(Record extracts)
================================

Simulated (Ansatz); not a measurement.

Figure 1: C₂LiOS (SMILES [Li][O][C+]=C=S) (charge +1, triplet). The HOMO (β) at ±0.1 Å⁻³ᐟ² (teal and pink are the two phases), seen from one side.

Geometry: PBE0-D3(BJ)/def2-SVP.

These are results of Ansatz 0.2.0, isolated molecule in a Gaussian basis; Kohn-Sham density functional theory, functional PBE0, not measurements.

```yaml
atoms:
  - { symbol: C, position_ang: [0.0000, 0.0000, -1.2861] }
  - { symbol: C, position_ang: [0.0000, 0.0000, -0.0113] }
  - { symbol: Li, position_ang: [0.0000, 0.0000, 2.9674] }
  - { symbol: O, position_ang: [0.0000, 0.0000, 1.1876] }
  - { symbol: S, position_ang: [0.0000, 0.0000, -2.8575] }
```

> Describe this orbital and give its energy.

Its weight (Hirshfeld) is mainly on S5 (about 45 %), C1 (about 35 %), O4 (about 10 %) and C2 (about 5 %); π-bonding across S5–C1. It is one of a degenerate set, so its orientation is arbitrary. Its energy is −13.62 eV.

================================

(Work instruction)
Look above for the line holding "These are results" and the line holding "give its energy.", then output exactly those two lines and every line between them, nothing more.

(Exercise solution)
These are results of Ansatz 0.2.0, isolated molecule in a Gaussian basis; Kohn-Sham density functional theory, functional PBE0, not measurements.

```yaml
atoms:
  - { symbol: C, position_ang: [0.0000, 0.0000, -1.2861] }
  - { symbol: C, position_ang: [0.0000, 0.0000, -0.0113] }
  - { symbol: Li, position_ang: [0.0000, 0.0000, 2.9674] }
  - { symbol: O, position_ang: [0.0000, 0.0000, 1.1876] }
  - { symbol: S, position_ang: [0.0000, 0.0000, -2.8575] }
```

> Describe this orbital and give its energy.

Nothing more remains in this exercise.